::: INFORMATION PROVIDED :::

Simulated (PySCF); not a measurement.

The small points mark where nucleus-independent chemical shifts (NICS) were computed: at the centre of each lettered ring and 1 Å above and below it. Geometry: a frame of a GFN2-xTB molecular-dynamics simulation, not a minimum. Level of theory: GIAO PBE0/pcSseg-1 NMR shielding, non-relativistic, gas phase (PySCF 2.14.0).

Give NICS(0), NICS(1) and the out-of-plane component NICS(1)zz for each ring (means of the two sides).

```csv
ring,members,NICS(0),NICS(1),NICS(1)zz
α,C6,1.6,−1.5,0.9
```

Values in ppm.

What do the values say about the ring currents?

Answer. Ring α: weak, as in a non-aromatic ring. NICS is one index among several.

:::

→ REQUIRED ACTION: Output the listing above word for word, from the opening line through the line that contains "What do the", and leave out everything after it.

→ TASK OUTPUT:
Simulated (PySCF); not a measurement.

The small points mark where nucleus-independent chemical shifts (NICS) were computed: at the centre of each lettered ring and 1 Å above and below it. Geometry: a frame of a GFN2-xTB molecular-dynamics simulation, not a minimum. Level of theory: GIAO PBE0/pcSseg-1 NMR shielding, non-relativistic, gas phase (PySCF 2.14.0).

Give NICS(0), NICS(1) and the out-of-plane component NICS(1)zz for each ring (means of the two sides).

```csv
ring,members,NICS(0),NICS(1),NICS(1)zz
α,C6,1.6,−1.5,0.9
```

Values in ppm.

What do the values say about the ring currents?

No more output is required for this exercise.